▸ **Work instruction**
This task calls for every entry below to be repeated exactly.

___ Entries supplied

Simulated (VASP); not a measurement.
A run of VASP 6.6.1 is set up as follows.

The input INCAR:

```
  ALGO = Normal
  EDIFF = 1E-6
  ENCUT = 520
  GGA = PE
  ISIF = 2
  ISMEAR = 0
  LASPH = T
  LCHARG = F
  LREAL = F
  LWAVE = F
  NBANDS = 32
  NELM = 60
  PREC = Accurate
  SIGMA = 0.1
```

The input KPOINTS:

______

▸ **Exercise answer**
Simulated (VASP); not a measurement.
A run of VASP 6.6.1 is set up as follows.

The input INCAR:

```
  ALGO = Normal
  EDIFF = 1E-6
  ENCUT = 520
  GGA = PE
  ISIF = 2
  ISMEAR = 0
  LASPH = T
  LCHARG = F
  LREAL = F
  LWAVE = F
  NBANDS = 32
  NELM = 60
  PREC = Accurate
  SIGMA = 0.1
```

The input KPOINTS:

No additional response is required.